+++ INFORMATION PROVIDED

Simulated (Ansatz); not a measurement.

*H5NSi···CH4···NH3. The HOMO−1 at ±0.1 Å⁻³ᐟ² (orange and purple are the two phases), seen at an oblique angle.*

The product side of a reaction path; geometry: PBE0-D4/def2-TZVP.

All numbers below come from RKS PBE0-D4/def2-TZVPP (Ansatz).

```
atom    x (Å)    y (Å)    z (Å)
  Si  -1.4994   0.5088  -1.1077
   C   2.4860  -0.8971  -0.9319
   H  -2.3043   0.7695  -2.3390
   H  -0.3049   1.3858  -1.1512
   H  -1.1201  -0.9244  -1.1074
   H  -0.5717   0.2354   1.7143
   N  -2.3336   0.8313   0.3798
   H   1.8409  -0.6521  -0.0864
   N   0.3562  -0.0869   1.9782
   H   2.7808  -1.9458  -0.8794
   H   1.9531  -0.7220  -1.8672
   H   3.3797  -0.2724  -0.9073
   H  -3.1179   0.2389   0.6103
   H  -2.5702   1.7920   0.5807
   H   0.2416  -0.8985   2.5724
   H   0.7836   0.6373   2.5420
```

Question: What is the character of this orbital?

++++++

• **ACTIVITY**: For this task, retype the material exactly, line for line.

• **EXERCISE ANSWER**:
Simulated (Ansatz); not a measurement.

*H5NSi···CH4···NH3. The HOMO−1 at ±0.1 Å⁻³ᐟ² (orange and purple are the two phases), seen at an oblique angle.*

The product side of a reaction path; geometry: PBE0-D4/def2-TZVP.

All numbers below come from RKS PBE0-D4/def2-TZVPP (Ansatz).

```
atom    x (Å)    y (Å)    z (Å)
  Si  -1.4994   0.5088  -1.1077
   C   2.4860  -0.8971  -0.9319
   H  -2.3043   0.7695  -2.3390
   H  -0.3049   1.3858  -1.1512
   H  -1.1201  -0.9244  -1.1074
   H  -0.5717   0.2354   1.7143
   N  -2.3336   0.8313   0.3798
   H   1.8409  -0.6521  -0.0864
   N   0.3562  -0.0869   1.9782
   H   2.7808  -1.9458  -0.8794
   H   1.9531  -0.7220  -1.8672
   H   3.3797  -0.2724  -0.9073
   H  -3.1179   0.2389   0.6103
   H  -2.5702   1.7920   0.5807
   H   0.2416  -0.8985   2.5724
   H   0.7836   0.6373   2.5420
```

Question: What is the character of this orbital?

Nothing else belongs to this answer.